REQUIREMENT: Copy the lines exactly as they appear, starting with the first line of the records and ending with the line that contains "Output of the".

Segment Open

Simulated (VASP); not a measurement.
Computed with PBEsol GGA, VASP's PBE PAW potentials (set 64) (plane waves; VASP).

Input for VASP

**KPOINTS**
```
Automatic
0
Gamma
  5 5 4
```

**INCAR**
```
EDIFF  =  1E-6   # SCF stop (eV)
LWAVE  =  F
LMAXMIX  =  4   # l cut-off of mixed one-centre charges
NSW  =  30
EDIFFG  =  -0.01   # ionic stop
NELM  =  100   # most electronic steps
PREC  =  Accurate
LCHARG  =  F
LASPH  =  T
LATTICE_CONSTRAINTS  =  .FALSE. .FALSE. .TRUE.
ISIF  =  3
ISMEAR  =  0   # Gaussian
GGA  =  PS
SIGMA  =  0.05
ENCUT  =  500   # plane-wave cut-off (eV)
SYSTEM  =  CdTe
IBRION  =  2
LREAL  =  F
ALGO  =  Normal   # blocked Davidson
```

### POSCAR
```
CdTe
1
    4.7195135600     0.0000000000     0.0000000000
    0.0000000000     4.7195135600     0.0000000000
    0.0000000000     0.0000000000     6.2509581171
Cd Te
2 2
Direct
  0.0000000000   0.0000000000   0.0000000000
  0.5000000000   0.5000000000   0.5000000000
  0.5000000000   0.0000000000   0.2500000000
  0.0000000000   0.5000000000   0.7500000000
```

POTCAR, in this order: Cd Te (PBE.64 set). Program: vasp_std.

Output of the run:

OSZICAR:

Segment Closed

WRITTEN ANSWER:
Simulated (VASP); not a measurement.
Computed with PBEsol GGA, VASP's PBE PAW potentials (set 64) (plane waves; VASP).

Input for VASP

**KPOINTS**
```
Automatic
0
Gamma
  5 5 4
```

**INCAR**
```
EDIFF  =  1E-6   # SCF stop (eV)
LWAVE  =  F
LMAXMIX  =  4   # l cut-off of mixed one-centre charges
NSW  =  30
EDIFFG  =  -0.01   # ionic stop
NELM  =  100   # most electronic steps
PREC  =  Accurate
LCHARG  =  F
LASPH  =  T
LATTICE_CONSTRAINTS  =  .FALSE. .FALSE. .TRUE.
ISIF  =  3
ISMEAR  =  0   # Gaussian
GGA  =  PS
SIGMA  =  0.05
ENCUT  =  500   # plane-wave cut-off (eV)
SYSTEM  =  CdTe
IBRION  =  2
LREAL  =  F
ALGO  =  Normal   # blocked Davidson
```

### POSCAR
```
CdTe
1
    4.7195135600     0.0000000000     0.0000000000
    0.0000000000     4.7195135600     0.0000000000
    0.0000000000     0.0000000000     6.2509581171
Cd Te
2 2
Direct
  0.0000000000   0.0000000000   0.0000000000
  0.5000000000   0.5000000000   0.5000000000
  0.5000000000   0.0000000000   0.2500000000
  0.0000000000   0.5000000000   0.7500000000
```

POTCAR, in this order: Cd Te (PBE.64 set). Program: vasp_std.

Output of the run:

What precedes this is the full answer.